Work item » Write out exactly the lines from the first line of the records below through the line that contains "How far can", and stop there.

Given entries »
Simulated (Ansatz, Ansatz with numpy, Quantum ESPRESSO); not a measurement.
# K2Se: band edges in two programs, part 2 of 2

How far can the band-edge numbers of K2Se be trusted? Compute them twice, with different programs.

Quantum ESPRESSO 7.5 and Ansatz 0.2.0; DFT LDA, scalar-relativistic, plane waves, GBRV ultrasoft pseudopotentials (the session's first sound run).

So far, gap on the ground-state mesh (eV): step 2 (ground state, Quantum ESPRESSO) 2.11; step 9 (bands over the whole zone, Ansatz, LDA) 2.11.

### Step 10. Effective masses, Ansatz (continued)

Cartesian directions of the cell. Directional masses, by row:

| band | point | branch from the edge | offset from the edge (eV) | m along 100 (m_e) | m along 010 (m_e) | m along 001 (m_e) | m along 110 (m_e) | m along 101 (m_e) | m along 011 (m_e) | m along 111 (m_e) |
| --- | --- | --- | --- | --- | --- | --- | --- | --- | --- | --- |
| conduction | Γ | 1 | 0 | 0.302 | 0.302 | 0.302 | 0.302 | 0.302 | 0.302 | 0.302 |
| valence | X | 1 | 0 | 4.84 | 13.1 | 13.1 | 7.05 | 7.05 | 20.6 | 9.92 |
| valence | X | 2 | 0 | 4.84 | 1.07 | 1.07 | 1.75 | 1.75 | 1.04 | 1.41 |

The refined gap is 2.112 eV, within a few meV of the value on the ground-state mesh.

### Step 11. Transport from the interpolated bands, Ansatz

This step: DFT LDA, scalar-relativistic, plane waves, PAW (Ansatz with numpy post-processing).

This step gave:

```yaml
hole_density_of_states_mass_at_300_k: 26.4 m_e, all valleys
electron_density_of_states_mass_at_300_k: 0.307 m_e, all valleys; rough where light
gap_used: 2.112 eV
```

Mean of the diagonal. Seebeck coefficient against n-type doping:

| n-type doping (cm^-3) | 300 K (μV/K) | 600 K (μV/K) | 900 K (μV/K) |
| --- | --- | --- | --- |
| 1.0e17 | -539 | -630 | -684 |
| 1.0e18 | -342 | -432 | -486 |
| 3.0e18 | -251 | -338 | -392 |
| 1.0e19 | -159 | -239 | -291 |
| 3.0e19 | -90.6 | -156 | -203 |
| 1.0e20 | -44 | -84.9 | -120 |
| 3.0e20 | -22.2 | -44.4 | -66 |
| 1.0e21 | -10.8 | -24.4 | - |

Your response »
Simulated (Ansatz, Ansatz with numpy, Quantum ESPRESSO); not a measurement.
# K2Se: band edges in two programs, part 2 of 2

How far can the band-edge numbers of K2Se be trusted? Compute them twice, with different programs.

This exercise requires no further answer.